Information shown ::
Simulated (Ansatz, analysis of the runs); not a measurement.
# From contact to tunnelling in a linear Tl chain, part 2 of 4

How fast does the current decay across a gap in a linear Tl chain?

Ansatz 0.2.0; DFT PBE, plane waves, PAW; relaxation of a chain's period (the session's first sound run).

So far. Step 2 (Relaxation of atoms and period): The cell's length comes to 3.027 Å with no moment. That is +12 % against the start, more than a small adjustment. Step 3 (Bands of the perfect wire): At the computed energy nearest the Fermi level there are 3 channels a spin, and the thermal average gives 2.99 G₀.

Work request ::
Until the last line is reached, keep transcribing the data exactly.

Answer box ::
Simulated (Ansatz, analysis of the runs); not a measurement.
# From contact to tunnelling in a linear Tl chain, part 2 of 4

How fast does the current decay across a gap in a linear Tl chain?

Ansatz 0.2.0; DFT PBE, plane waves, PAW; relaxation of a chain's period (the session's first sound run).

So far. Step 2 (Relaxation of atoms and period): The cell's length comes to 3.027 Å with no moment. That is +12 % against the start, more than a small adjustment. Step 3 (Bands of the perfect wire): At the computed energy nearest the Fermi level there are 3 channels a spin, and the thermal average gives 2.99 G₀.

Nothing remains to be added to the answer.